Once the line with "spin, ferromagnetic start" is found in the data, output it and each following line exactly, up to and including the line with "Answer: Over 9", and nothing before or after.

=== Section Start ===

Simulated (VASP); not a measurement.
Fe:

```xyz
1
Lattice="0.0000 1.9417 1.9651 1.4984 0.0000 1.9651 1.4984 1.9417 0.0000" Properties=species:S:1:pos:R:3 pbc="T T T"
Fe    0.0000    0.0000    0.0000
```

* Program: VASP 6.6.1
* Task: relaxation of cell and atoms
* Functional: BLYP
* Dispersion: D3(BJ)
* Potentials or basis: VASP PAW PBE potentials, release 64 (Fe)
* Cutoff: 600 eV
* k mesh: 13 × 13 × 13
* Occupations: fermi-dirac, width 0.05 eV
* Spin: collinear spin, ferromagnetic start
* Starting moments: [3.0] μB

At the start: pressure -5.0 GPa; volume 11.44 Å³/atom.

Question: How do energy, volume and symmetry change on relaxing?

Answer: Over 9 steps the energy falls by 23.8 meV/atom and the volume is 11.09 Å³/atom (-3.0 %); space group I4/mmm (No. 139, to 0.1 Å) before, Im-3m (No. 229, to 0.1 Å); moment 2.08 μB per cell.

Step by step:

=== Section End ===

### Written answer
* Spin: collinear spin, ferromagnetic start
* Starting moments: [3.0] μB

At the start: pressure -5.0 GPa; volume 11.44 Å³/atom.

Question: How do energy, volume and symmetry change on relaxing?

Answer: Over 9 steps the energy falls by 23.8 meV/atom and the volume is 11.09 Å³/atom (-3.0 %); space group I4/mmm (No. 139, to 0.1 Å) before, Im-3m (No. 229, to 0.1 Å); moment 2.08 μB per cell.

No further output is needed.